§ **ACTION ITEM**
Return the records below character for character.

Top of DATA SHOWN

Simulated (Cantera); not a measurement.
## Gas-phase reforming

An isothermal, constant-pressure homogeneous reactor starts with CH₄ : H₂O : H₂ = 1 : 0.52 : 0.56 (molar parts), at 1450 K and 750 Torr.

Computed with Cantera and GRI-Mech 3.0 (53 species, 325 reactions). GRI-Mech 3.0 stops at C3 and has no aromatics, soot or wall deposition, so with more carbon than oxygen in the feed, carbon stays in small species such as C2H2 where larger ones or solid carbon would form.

Bottom of DATA SHOWN

§ **YOUR SOLUTION**
Simulated (Cantera); not a measurement.
## Gas-phase reforming

An isothermal, constant-pressure homogeneous reactor starts with CH₄ : H₂O : H₂ = 1 : 0.52 : 0.56 (molar parts), at 1450 K and 750 Torr.

Computed with Cantera and GRI-Mech 3.0 (53 species, 325 reactions). GRI-Mech 3.0 stops at C3 and has no aromatics, soot or wall deposition, so with more carbon than oxygen in the feed, carbon stays in small species such as C2H2 where larger ones or solid carbon would form.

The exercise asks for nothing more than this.